- [Work item] Every entry must appear in the answer exactly as it does here.

- [Data records]
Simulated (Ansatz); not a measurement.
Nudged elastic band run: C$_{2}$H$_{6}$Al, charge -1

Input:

- [Task solution]
Simulated (Ansatz); not a measurement.
Nudged elastic band run: C$_{2}$H$_{6}$Al, charge -1

Input:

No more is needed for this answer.